**Material supplied**
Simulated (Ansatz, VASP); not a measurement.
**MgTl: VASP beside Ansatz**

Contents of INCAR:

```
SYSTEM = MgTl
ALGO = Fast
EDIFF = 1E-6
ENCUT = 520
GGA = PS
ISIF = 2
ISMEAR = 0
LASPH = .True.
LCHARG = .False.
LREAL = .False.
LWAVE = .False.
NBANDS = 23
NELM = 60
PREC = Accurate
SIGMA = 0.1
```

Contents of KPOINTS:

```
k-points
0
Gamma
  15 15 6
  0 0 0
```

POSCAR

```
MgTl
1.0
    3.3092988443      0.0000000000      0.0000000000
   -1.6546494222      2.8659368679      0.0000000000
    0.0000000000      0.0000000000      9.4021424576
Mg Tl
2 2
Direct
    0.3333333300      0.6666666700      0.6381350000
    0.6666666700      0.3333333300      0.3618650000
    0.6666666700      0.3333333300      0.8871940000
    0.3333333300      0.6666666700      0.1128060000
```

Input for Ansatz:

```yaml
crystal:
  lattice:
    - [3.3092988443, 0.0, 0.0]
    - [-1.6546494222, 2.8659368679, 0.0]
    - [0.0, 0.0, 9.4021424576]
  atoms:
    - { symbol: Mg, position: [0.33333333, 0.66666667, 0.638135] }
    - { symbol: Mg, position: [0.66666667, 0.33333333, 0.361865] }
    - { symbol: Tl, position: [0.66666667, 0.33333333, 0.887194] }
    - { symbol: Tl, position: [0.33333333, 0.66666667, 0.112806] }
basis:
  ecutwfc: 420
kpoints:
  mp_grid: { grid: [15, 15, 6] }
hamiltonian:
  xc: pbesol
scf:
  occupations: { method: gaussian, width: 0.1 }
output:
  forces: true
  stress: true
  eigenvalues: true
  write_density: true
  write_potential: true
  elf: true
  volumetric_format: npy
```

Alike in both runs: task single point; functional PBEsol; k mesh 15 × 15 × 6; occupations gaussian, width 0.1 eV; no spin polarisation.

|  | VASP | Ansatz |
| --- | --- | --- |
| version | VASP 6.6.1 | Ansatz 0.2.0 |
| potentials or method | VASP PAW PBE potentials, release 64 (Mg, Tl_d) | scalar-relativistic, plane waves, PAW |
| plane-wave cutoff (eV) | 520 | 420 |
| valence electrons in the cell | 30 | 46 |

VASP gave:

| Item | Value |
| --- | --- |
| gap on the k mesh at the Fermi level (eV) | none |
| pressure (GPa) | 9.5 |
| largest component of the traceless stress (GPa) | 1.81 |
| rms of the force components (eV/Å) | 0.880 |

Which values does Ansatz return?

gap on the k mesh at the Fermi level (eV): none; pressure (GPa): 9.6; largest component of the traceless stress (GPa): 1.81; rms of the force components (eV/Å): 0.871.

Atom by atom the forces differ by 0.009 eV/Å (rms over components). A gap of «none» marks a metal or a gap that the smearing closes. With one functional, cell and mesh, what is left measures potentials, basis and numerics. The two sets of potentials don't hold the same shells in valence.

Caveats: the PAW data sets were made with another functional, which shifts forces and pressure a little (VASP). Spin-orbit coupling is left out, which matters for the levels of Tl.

**Exercise**
Take the lines from the top of the data through the one that contains "Ansatz 0.2.0 |" and copy them exactly, leaving out every line after it.

**Answer area**
Simulated (Ansatz, VASP); not a measurement.
**MgTl: VASP beside Ansatz**

Contents of INCAR:

```
SYSTEM = MgTl
ALGO = Fast
EDIFF = 1E-6
ENCUT = 520
GGA = PS
ISIF = 2
ISMEAR = 0
LASPH = .True.
LCHARG = .False.
LREAL = .False.
LWAVE = .False.
NBANDS = 23
NELM = 60
PREC = Accurate
SIGMA = 0.1
```

Contents of KPOINTS:

```
k-points
0
Gamma
  15 15 6
  0 0 0
```

POSCAR

```
MgTl
1.0
    3.3092988443      0.0000000000      0.0000000000
   -1.6546494222      2.8659368679      0.0000000000
    0.0000000000      0.0000000000      9.4021424576
Mg Tl
2 2
Direct
    0.3333333300      0.6666666700      0.6381350000
    0.6666666700      0.3333333300      0.3618650000
    0.6666666700      0.3333333300      0.8871940000
    0.3333333300      0.6666666700      0.1128060000
```

Input for Ansatz:

```yaml
crystal:
  lattice:
    - [3.3092988443, 0.0, 0.0]
    - [-1.6546494222, 2.8659368679, 0.0]
    - [0.0, 0.0, 9.4021424576]
  atoms:
    - { symbol: Mg, position: [0.33333333, 0.66666667, 0.638135] }
    - { symbol: Mg, position: [0.66666667, 0.33333333, 0.361865] }
    - { symbol: Tl, position: [0.66666667, 0.33333333, 0.887194] }
    - { symbol: Tl, position: [0.33333333, 0.66666667, 0.112806] }
basis:
  ecutwfc: 420
kpoints:
  mp_grid: { grid: [15, 15, 6] }
hamiltonian:
  xc: pbesol
scf:
  occupations: { method: gaussian, width: 0.1 }
output:
  forces: true
  stress: true
  eigenvalues: true
  write_density: true
  write_potential: true
  elf: true
  volumetric_format: npy
```

Alike in both runs: task single point; functional PBEsol; k mesh 15 × 15 × 6; occupations gaussian, width 0.1 eV; no spin polarisation.

|  | VASP | Ansatz |
| --- | --- | --- |
| version | VASP 6.6.1 | Ansatz 0.2.0 |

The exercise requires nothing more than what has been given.